THE DATA
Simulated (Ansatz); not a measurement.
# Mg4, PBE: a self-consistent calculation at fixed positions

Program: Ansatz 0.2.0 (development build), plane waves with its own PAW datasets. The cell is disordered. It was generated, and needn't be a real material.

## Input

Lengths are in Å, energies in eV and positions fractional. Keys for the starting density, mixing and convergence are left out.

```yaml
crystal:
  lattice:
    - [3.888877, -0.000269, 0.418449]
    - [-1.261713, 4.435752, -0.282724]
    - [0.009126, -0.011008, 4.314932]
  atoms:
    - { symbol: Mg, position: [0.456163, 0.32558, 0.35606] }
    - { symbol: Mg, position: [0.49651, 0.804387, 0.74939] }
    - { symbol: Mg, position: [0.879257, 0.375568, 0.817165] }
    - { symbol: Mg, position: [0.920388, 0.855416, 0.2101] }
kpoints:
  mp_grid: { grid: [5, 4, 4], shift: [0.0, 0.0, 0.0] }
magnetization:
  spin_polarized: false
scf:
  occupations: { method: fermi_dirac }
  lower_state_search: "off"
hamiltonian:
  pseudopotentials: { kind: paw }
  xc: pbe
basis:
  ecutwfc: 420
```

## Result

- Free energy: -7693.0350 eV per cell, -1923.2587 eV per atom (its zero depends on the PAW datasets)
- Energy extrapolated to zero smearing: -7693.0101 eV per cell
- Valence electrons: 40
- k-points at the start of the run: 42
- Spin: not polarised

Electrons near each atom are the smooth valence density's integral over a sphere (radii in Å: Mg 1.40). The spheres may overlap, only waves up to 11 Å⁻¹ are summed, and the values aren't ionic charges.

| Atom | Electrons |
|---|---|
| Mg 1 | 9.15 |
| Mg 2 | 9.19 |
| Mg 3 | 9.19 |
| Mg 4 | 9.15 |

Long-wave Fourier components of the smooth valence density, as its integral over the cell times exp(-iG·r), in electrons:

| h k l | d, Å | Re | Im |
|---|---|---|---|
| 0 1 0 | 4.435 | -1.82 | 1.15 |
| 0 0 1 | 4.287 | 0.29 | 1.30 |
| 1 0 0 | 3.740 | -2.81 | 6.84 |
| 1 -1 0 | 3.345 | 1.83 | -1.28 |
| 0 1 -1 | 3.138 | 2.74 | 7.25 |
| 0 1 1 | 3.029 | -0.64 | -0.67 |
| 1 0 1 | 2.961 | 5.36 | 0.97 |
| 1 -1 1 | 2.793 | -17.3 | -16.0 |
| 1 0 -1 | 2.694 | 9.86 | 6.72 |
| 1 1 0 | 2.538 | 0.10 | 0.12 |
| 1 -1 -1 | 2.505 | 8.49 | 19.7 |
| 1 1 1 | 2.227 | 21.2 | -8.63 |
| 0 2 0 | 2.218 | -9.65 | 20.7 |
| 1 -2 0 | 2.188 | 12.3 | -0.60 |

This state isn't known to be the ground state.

REQUIRED ACTION
From the first line of the records above down to the line containing "- Spin: not polarised", repeat each line exactly as written. Include both of those lines and add nothing.

RESPONSE AREA
Simulated (Ansatz); not a measurement.
# Mg4, PBE: a self-consistent calculation at fixed positions

Program: Ansatz 0.2.0 (development build), plane waves with its own PAW datasets. The cell is disordered. It was generated, and needn't be a real material.

## Input

Lengths are in Å, energies in eV and positions fractional. Keys for the starting density, mixing and convergence are left out.

```yaml
crystal:
  lattice:
    - [3.888877, -0.000269, 0.418449]
    - [-1.261713, 4.435752, -0.282724]
    - [0.009126, -0.011008, 4.314932]
  atoms:
    - { symbol: Mg, position: [0.456163, 0.32558, 0.35606] }
    - { symbol: Mg, position: [0.49651, 0.804387, 0.74939] }
    - { symbol: Mg, position: [0.879257, 0.375568, 0.817165] }
    - { symbol: Mg, position: [0.920388, 0.855416, 0.2101] }
kpoints:
  mp_grid: { grid: [5, 4, 4], shift: [0.0, 0.0, 0.0] }
magnetization:
  spin_polarized: false
scf:
  occupations: { method: fermi_dirac }
  lower_state_search: "off"
hamiltonian:
  pseudopotentials: { kind: paw }
  xc: pbe
basis:
  ecutwfc: 420
```

## Result

- Free energy: -7693.0350 eV per cell, -1923.2587 eV per atom (its zero depends on the PAW datasets)
- Energy extrapolated to zero smearing: -7693.0101 eV per cell
- Valence electrons: 40
- k-points at the start of the run: 42
- Spin: not polarised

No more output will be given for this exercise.